> [Task item]: The required output is every line from the beginning of the entries below through the line that includes "8.38 | 0.00 |", copied exactly.

> [Records provided]:
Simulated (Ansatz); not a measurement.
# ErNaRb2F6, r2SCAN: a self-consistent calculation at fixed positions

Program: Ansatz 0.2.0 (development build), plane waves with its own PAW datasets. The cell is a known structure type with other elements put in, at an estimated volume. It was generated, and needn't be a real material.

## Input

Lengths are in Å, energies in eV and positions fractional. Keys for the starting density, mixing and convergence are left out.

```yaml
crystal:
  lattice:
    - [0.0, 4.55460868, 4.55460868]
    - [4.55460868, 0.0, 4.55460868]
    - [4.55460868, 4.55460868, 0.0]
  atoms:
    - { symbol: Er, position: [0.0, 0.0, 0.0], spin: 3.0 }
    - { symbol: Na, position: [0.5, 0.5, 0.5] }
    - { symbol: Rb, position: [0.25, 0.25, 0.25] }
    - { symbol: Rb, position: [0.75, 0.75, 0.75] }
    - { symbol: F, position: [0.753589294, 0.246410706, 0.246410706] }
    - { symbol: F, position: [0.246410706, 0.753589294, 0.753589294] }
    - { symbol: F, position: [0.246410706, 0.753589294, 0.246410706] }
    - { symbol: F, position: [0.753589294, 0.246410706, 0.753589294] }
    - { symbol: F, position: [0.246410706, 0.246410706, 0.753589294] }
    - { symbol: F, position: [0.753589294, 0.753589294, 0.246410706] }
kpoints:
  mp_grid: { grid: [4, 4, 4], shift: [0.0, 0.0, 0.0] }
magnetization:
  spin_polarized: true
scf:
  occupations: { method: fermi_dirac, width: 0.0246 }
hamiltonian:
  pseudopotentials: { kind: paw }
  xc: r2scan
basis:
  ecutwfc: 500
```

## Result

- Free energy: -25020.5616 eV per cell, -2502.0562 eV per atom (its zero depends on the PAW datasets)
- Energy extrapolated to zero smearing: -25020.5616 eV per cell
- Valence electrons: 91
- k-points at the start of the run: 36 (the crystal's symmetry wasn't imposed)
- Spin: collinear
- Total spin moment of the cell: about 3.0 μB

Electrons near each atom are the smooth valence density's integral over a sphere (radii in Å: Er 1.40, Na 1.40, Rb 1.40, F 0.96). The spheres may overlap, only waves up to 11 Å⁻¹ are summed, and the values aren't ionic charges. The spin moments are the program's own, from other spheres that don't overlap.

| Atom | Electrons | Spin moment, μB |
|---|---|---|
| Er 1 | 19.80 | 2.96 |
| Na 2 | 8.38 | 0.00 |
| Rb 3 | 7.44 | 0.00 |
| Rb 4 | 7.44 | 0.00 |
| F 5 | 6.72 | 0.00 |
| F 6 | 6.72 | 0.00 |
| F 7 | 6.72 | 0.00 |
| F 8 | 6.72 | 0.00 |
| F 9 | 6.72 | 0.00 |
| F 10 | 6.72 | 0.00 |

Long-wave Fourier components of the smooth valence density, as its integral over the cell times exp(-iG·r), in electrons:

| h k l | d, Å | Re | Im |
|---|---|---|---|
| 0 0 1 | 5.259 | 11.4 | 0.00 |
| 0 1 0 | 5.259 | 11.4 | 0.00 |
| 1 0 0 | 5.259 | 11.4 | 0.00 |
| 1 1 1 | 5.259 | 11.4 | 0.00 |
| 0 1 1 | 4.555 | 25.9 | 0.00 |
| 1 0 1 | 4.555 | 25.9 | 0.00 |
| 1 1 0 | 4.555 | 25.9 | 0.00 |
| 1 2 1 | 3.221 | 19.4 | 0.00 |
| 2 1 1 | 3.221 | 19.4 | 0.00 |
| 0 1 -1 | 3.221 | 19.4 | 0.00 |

> [Task output]:
Simulated (Ansatz); not a measurement.
# ErNaRb2F6, r2SCAN: a self-consistent calculation at fixed positions

Program: Ansatz 0.2.0 (development build), plane waves with its own PAW datasets. The cell is a known structure type with other elements put in, at an estimated volume. It was generated, and needn't be a real material.

## Input

Lengths are in Å, energies in eV and positions fractional. Keys for the starting density, mixing and convergence are left out.

```yaml
crystal:
  lattice:
    - [0.0, 4.55460868, 4.55460868]
    - [4.55460868, 0.0, 4.55460868]
    - [4.55460868, 4.55460868, 0.0]
  atoms:
    - { symbol: Er, position: [0.0, 0.0, 0.0], spin: 3.0 }
    - { symbol: Na, position: [0.5, 0.5, 0.5] }
    - { symbol: Rb, position: [0.25, 0.25, 0.25] }
    - { symbol: Rb, position: [0.75, 0.75, 0.75] }
    - { symbol: F, position: [0.753589294, 0.246410706, 0.246410706] }
    - { symbol: F, position: [0.246410706, 0.753589294, 0.753589294] }
    - { symbol: F, position: [0.246410706, 0.753589294, 0.246410706] }
    - { symbol: F, position: [0.753589294, 0.246410706, 0.753589294] }
    - { symbol: F, position: [0.246410706, 0.246410706, 0.753589294] }
    - { symbol: F, position: [0.753589294, 0.753589294, 0.246410706] }
kpoints:
  mp_grid: { grid: [4, 4, 4], shift: [0.0, 0.0, 0.0] }
magnetization:
  spin_polarized: true
scf:
  occupations: { method: fermi_dirac, width: 0.0246 }
hamiltonian:
  pseudopotentials: { kind: paw }
  xc: r2scan
basis:
  ecutwfc: 500
```

## Result

- Free energy: -25020.5616 eV per cell, -2502.0562 eV per atom (its zero depends on the PAW datasets)
- Energy extrapolated to zero smearing: -25020.5616 eV per cell
- Valence electrons: 91
- k-points at the start of the run: 36 (the crystal's symmetry wasn't imposed)
- Spin: collinear
- Total spin moment of the cell: about 3.0 μB

Electrons near each atom are the smooth valence density's integral over a sphere (radii in Å: Er 1.40, Na 1.40, Rb 1.40, F 0.96). The spheres may overlap, only waves up to 11 Å⁻¹ are summed, and the values aren't ionic charges. The spin moments are the program's own, from other spheres that don't overlap.

| Atom | Electrons | Spin moment, μB |
|---|---|---|
| Er 1 | 19.80 | 2.96 |
| Na 2 | 8.38 | 0.00 |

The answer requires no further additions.